------------------------------------------------------------------------

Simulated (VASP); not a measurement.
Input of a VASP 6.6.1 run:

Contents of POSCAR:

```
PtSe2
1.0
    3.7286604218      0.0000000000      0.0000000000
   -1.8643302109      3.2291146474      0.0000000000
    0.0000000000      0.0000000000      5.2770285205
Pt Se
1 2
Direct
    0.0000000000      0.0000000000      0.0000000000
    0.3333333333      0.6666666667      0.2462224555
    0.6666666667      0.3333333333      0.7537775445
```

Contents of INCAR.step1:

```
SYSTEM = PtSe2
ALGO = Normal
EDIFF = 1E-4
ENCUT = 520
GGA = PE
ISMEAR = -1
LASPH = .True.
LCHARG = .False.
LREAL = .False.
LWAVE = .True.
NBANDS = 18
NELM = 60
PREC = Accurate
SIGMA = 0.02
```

------------------------------------------------------------------------

- _Activity_
Reproduce the whole of the records exactly, so that no line differs from the source above.

- _Task result_
Simulated (VASP); not a measurement.
Input of a VASP 6.6.1 run:

Contents of POSCAR:

```
PtSe2
1.0
    3.7286604218      0.0000000000      0.0000000000
   -1.8643302109      3.2291146474      0.0000000000
    0.0000000000      0.0000000000      5.2770285205
Pt Se
1 2
Direct
    0.0000000000      0.0000000000      0.0000000000
    0.3333333333      0.6666666667      0.2462224555
    0.6666666667      0.3333333333      0.7537775445
```

Contents of INCAR.step1:

```
SYSTEM = PtSe2
ALGO = Normal
EDIFF = 1E-4
ENCUT = 520
GGA = PE
ISMEAR = -1
LASPH = .True.
LCHARG = .False.
LREAL = .False.
LWAVE = .True.
NBANDS = 18
NELM = 60
PREC = Accurate
SIGMA = 0.02
```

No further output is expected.